Excerpted data:

◆ ◆ ◆ ◆

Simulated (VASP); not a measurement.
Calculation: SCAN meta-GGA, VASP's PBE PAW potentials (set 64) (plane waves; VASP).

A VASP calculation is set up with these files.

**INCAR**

◆ ◆ ◆ ◆

Please copy the data in full, character for character.

Simulated (VASP); not a measurement.
Calculation: SCAN meta-GGA, VASP's PBE PAW potentials (set 64) (plane waves; VASP).

A VASP calculation is set up with these files.

**INCAR**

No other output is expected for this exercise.